### ASSIGNMENT:
Output all of the material exactly; leave out no line.

### DATA EXCERPTS:
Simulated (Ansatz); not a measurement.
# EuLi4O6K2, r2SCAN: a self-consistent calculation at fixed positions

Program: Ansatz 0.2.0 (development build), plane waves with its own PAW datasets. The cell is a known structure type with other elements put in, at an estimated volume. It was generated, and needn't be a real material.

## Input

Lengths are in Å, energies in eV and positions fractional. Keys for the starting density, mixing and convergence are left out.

### EXERCISE ANSWER:
Simulated (Ansatz); not a measurement.
# EuLi4O6K2, r2SCAN: a self-consistent calculation at fixed positions

Program: Ansatz 0.2.0 (development build), plane waves with its own PAW datasets. The cell is a known structure type with other elements put in, at an estimated volume. It was generated, and needn't be a real material.

## Input

Lengths are in Å, energies in eV and positions fractional. Keys for the starting density, mixing and convergence are left out.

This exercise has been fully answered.